**EXTRACTED RECORDS**
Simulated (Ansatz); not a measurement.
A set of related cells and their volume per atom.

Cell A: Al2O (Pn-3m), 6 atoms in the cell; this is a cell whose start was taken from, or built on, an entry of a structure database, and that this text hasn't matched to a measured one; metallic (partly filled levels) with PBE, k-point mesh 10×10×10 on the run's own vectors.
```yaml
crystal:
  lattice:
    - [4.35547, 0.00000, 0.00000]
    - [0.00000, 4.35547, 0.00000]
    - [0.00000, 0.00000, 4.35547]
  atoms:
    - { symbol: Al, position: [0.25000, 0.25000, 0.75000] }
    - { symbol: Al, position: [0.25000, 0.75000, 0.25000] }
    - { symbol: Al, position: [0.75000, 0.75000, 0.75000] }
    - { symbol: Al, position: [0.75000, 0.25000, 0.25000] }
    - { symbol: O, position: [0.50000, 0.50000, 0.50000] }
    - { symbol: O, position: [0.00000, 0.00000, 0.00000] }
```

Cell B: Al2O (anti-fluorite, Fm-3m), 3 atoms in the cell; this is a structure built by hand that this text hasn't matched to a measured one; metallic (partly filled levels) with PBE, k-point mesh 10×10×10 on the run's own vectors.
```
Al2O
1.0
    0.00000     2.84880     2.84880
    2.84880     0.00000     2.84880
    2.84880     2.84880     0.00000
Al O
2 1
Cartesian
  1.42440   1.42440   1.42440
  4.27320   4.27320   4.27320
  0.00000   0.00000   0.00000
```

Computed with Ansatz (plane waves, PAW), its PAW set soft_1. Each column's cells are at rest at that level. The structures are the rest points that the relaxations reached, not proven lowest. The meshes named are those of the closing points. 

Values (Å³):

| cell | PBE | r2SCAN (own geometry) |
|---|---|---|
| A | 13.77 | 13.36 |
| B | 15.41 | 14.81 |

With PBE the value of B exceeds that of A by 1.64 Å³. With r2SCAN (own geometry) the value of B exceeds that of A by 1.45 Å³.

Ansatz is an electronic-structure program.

**REQUIREMENT**
Going down the listing above, begin printing at the line with "13.77 | 13.36 |" and finish with the line with "With PBE the", exactly as they appear.

**REPLY**
| A | 13.77 | 13.36 |
| B | 15.41 | 14.81 |

With PBE the value of B exceeds that of A by 1.64 Å³. With r2SCAN (own geometry) the value of B exceeds that of A by 1.45 Å³.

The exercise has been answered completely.